◆ ◆ ◆

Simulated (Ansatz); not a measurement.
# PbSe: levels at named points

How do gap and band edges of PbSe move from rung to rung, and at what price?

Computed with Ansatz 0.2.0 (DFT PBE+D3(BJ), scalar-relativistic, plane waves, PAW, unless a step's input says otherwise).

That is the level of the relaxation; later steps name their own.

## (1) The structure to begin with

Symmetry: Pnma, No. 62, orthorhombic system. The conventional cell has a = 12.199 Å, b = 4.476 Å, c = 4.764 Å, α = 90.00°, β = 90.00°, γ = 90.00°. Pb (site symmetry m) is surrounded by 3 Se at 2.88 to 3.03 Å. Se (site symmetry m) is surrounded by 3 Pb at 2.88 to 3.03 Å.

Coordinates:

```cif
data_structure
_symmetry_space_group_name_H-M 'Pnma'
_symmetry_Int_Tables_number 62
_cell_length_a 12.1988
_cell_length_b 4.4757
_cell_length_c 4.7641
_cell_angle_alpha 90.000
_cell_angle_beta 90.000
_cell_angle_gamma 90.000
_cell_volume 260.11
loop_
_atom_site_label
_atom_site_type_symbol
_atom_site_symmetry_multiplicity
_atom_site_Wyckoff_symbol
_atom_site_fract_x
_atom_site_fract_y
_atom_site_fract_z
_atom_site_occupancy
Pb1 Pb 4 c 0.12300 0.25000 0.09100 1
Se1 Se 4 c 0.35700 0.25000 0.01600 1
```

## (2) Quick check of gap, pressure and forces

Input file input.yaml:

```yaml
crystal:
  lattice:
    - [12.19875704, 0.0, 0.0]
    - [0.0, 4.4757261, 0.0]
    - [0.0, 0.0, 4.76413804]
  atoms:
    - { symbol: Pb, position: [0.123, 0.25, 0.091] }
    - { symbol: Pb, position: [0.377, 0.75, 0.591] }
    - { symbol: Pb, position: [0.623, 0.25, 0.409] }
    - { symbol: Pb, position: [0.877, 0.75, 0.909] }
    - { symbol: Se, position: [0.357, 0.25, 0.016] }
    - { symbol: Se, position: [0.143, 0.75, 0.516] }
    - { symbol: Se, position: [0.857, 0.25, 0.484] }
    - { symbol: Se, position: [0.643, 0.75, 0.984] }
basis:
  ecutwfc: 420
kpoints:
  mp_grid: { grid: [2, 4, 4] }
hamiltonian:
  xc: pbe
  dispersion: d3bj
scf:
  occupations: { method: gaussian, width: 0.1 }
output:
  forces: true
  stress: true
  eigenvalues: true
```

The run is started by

◆ ◆ ◆

● **Task item**:
Send back exactly, with nothing added, the lines from the first line of the material above through the line holding "That is the"; both ends are included.

● **Result**:
Simulated (Ansatz); not a measurement.
# PbSe: levels at named points

How do gap and band edges of PbSe move from rung to rung, and at what price?

Computed with Ansatz 0.2.0 (DFT PBE+D3(BJ), scalar-relativistic, plane waves, PAW, unless a step's input says otherwise).

That is the level of the relaxation; later steps name their own.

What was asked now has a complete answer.